· · · ·

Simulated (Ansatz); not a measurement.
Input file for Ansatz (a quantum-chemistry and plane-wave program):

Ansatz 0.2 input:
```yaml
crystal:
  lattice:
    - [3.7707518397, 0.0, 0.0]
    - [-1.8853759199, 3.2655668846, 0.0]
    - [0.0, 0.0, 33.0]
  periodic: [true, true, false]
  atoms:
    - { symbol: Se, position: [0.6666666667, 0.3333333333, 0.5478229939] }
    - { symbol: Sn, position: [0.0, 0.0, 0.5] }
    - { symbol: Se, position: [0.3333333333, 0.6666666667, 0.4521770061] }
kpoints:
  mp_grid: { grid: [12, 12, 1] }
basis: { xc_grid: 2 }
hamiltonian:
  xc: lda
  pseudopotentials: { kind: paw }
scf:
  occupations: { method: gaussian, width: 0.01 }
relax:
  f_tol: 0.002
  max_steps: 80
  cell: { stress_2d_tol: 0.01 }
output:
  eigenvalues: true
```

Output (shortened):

· · · ·

Each entry above is to be transcribed exactly as it was written.

WRITTEN REPLY:
Simulated (Ansatz); not a measurement.
Input file for Ansatz (a quantum-chemistry and plane-wave program):

Ansatz 0.2 input:
```yaml
crystal:
  lattice:
    - [3.7707518397, 0.0, 0.0]
    - [-1.8853759199, 3.2655668846, 0.0]
    - [0.0, 0.0, 33.0]
  periodic: [true, true, false]
  atoms:
    - { symbol: Se, position: [0.6666666667, 0.3333333333, 0.5478229939] }
    - { symbol: Sn, position: [0.0, 0.0, 0.5] }
    - { symbol: Se, position: [0.3333333333, 0.6666666667, 0.4521770061] }
kpoints:
  mp_grid: { grid: [12, 12, 1] }
basis: { xc_grid: 2 }
hamiltonian:
  xc: lda
  pseudopotentials: { kind: paw }
scf:
  occupations: { method: gaussian, width: 0.01 }
relax:
  f_tol: 0.002
  max_steps: 80
  cell: { stress_2d_tol: 0.01 }
output:
  eigenvalues: true
```

Output (shortened):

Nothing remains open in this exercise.